● **INFORMATION SUPPLIED**:
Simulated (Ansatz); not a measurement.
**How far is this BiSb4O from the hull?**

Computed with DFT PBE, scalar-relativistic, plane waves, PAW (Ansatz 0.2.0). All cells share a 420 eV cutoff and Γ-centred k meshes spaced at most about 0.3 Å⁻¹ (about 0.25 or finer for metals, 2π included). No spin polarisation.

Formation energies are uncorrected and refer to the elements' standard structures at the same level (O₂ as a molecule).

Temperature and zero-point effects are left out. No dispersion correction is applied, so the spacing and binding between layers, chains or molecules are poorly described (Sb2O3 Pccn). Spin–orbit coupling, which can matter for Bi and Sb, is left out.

● **WORK TASK**: Reproduce every entry, word for word.

● **EXPECTED ANSWER**:
Simulated (Ansatz); not a measurement.
**How far is this BiSb4O from the hull?**

Computed with DFT PBE, scalar-relativistic, plane waves, PAW (Ansatz 0.2.0). All cells share a 420 eV cutoff and Γ-centred k meshes spaced at most about 0.3 Å⁻¹ (about 0.25 or finer for metals, 2π included). No spin polarisation.

Formation energies are uncorrected and refer to the elements' standard structures at the same level (O₂ as a molecule).

Temperature and zero-point effects are left out. No dispersion correction is applied, so the spacing and binding between layers, chains or molecules are poorly described (Sb2O3 Pccn). Spin–orbit coupling, which can matter for Bi and Sb, is left out.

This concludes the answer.